________

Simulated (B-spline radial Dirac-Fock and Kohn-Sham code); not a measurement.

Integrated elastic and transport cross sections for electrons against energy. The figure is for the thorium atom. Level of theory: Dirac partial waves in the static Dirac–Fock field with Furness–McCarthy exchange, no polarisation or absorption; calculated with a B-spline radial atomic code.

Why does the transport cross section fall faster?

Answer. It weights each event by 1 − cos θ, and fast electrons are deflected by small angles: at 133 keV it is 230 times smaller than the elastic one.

________

* [Assigned task]:
Retype the records above, but only those lines that fall between the line containing "Integrated elastic and" and the line containing "Why does the", with both of those lines included, exactly as written.

* [Task result]:
Integrated elastic and transport cross sections for electrons against energy. The figure is for the thorium atom. Level of theory: Dirac partial waves in the static Dirac–Fock field with Furness–McCarthy exchange, no polarisation or absorption; calculated with a B-spline radial atomic code.

Why does the transport cross section fall faster?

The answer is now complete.